- Work instruction
The entries should be written out again exactly as they read.

- Given records
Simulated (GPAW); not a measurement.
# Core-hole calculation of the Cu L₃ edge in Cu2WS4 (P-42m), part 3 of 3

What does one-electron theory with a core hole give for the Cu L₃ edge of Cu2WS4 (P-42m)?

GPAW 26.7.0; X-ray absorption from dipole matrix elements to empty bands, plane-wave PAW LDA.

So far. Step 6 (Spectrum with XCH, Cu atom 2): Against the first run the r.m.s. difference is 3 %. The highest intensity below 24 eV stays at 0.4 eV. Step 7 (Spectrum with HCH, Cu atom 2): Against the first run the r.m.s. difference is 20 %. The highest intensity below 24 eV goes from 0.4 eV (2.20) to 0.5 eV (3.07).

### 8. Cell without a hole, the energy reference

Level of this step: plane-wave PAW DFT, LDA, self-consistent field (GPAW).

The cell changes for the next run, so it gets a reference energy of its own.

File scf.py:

- Response
Simulated (GPAW); not a measurement.
# Core-hole calculation of the Cu L₃ edge in Cu2WS4 (P-42m), part 3 of 3

What does one-electron theory with a core hole give for the Cu L₃ edge of Cu2WS4 (P-42m)?

GPAW 26.7.0; X-ray absorption from dipole matrix elements to empty bands, plane-wave PAW LDA.

So far. Step 6 (Spectrum with XCH, Cu atom 2): Against the first run the r.m.s. difference is 3 %. The highest intensity below 24 eV stays at 0.4 eV. Step 7 (Spectrum with HCH, Cu atom 2): Against the first run the r.m.s. difference is 20 %. The highest intensity below 24 eV goes from 0.4 eV (2.20) to 0.5 eV (3.07).

### 8. Cell without a hole, the energy reference

Level of this step: plane-wave PAW DFT, LDA, self-consistent field (GPAW).

The cell changes for the next run, so it gets a reference energy of its own.

File scf.py:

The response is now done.